◆ Work item ◆
Retype, word for word, every line from the one holding "Answer: In one" through the one holding "Answer: No gap at this level." in the entries below, both included, and only those lines.

◆ Provided material ◆
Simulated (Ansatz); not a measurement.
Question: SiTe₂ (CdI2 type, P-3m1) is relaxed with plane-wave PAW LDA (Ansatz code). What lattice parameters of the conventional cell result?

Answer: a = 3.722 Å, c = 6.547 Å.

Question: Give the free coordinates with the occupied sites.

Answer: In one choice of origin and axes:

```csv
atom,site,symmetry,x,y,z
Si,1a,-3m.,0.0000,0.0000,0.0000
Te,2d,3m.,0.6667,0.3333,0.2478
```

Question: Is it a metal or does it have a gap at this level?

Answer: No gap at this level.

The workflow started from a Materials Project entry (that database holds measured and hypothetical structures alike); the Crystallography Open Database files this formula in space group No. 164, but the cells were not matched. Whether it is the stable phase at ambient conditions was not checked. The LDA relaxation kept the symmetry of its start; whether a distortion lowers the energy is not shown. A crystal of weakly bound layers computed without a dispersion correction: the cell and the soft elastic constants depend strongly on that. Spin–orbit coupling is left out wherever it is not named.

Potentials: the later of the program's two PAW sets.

◆ Solution ◆
Answer: In one choice of origin and axes:

```csv
atom,site,symmetry,x,y,z
Si,1a,-3m.,0.0000,0.0000,0.0000
Te,2d,3m.,0.6667,0.3333,0.2478
```

Question: Is it a metal or does it have a gap at this level?

Answer: No gap at this level.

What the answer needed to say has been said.